### TASK ITEM:
Transcribe the records below line by line, exactly as they read.

### DATA RECORDS:
※

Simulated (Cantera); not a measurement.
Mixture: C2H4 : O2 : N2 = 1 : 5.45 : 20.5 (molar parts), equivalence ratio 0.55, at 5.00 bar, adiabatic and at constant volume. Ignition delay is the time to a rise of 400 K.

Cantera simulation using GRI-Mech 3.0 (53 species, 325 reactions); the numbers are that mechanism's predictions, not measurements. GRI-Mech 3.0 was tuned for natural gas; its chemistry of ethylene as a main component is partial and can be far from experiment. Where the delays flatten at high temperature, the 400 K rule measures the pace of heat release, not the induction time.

※

### REPLY:
Simulated (Cantera); not a measurement.
Mixture: C2H4 : O2 : N2 = 1 : 5.45 : 20.5 (molar parts), equivalence ratio 0.55, at 5.00 bar, adiabatic and at constant volume. Ignition delay is the time to a rise of 400 K.

Cantera simulation using GRI-Mech 3.0 (53 species, 325 reactions); the numbers are that mechanism's predictions, not measurements. GRI-Mech 3.0 was tuned for natural gas; its chemistry of ethylene as a main component is partial and can be far from experiment. Where the delays flatten at high temperature, the 400 K rule measures the pace of heat release, not the induction time.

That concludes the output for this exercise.